WORK TASK => Could you print the full listing again, exactly as written?

DATA SUPPLIED =>
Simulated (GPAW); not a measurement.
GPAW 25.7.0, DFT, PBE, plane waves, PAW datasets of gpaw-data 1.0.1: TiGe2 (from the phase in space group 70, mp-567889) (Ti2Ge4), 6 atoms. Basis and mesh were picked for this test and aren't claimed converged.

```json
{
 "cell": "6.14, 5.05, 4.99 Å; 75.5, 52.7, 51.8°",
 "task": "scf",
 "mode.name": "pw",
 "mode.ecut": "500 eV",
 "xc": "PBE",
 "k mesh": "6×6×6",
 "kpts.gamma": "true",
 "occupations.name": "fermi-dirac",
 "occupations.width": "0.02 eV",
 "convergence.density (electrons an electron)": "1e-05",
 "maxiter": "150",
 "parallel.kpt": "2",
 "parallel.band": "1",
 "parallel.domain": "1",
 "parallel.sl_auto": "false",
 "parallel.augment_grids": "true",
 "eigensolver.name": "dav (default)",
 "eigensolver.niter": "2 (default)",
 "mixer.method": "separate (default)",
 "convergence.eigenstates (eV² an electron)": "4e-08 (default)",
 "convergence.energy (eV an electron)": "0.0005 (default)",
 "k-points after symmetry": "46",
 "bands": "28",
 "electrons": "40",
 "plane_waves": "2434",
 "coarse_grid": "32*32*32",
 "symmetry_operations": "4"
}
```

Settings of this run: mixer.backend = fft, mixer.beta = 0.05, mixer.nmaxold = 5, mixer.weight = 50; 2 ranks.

EXERCISE RESPONSE =>
Simulated (GPAW); not a measurement.
GPAW 25.7.0, DFT, PBE, plane waves, PAW datasets of gpaw-data 1.0.1: TiGe2 (from the phase in space group 70, mp-567889) (Ti2Ge4), 6 atoms. Basis and mesh were picked for this test and aren't claimed converged.

```json
{
 "cell": "6.14, 5.05, 4.99 Å; 75.5, 52.7, 51.8°",
 "task": "scf",
 "mode.name": "pw",
 "mode.ecut": "500 eV",
 "xc": "PBE",
 "k mesh": "6×6×6",
 "kpts.gamma": "true",
 "occupations.name": "fermi-dirac",
 "occupations.width": "0.02 eV",
 "convergence.density (electrons an electron)": "1e-05",
 "maxiter": "150",
 "parallel.kpt": "2",
 "parallel.band": "1",
 "parallel.domain": "1",
 "parallel.sl_auto": "false",
 "parallel.augment_grids": "true",
 "eigensolver.name": "dav (default)",
 "eigensolver.niter": "2 (default)",
 "mixer.method": "separate (default)",
 "convergence.eigenstates (eV² an electron)": "4e-08 (default)",
 "convergence.energy (eV an electron)": "0.0005 (default)",
 "k-points after symmetry": "46",
 "bands": "28",
 "electrons": "40",
 "plane_waves": "2434",
 "coarse_grid": "32*32*32",
 "symmetry_operations": "4"
}
```

Settings of this run: mixer.backend = fft, mixer.beta = 0.05, mixer.nmaxold = 5, mixer.weight = 50; 2 ranks.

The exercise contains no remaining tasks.